# MATERIAL SHOWN
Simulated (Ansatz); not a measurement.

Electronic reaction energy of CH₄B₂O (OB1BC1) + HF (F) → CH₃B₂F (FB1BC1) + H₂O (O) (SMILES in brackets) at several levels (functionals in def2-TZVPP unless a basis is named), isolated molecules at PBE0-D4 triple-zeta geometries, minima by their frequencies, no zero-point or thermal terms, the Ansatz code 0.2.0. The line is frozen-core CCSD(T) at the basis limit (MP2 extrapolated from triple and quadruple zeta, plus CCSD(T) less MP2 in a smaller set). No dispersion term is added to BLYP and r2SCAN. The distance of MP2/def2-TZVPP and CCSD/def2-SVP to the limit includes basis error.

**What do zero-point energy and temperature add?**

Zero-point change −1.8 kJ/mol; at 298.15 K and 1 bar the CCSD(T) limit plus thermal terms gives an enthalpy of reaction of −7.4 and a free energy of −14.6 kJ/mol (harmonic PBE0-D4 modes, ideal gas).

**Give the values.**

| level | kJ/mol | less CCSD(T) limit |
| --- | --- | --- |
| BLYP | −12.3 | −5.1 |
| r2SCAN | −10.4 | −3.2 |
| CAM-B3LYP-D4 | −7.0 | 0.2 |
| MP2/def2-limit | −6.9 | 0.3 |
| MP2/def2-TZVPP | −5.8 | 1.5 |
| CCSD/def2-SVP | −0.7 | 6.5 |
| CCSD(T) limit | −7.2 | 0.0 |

# BRIEF
Reproduce word for word the material above, beginning with the line that contains "less CCSD(T) limit |" and ending with the line that contains "CCSD/def2-SVP | −0.7 | 6.5 |".

# SOLUTION
| level | kJ/mol | less CCSD(T) limit |
| --- | --- | --- |
| BLYP | −12.3 | −5.1 |
| r2SCAN | −10.4 | −3.2 |
| CAM-B3LYP-D4 | −7.0 | 0.2 |
| MP2/def2-limit | −6.9 | 0.3 |
| MP2/def2-TZVPP | −5.8 | 1.5 |
| CCSD/def2-SVP | −0.7 | 6.5 |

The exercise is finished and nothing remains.